——

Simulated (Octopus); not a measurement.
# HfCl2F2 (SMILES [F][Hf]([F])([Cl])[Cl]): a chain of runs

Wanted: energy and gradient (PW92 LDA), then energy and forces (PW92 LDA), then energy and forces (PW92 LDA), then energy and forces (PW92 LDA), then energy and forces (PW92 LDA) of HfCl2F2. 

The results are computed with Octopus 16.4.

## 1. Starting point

——

- WORK ITEM:
Copy every line of the material exactly, keeping all of it.

- SOLUTION:
Simulated (Octopus); not a measurement.
# HfCl2F2 (SMILES [F][Hf]([F])([Cl])[Cl]): a chain of runs

Wanted: energy and gradient (PW92 LDA), then energy and forces (PW92 LDA), then energy and forces (PW92 LDA), then energy and forces (PW92 LDA), then energy and forces (PW92 LDA) of HfCl2F2. 

The results are computed with Octopus 16.4.

## 1. Starting point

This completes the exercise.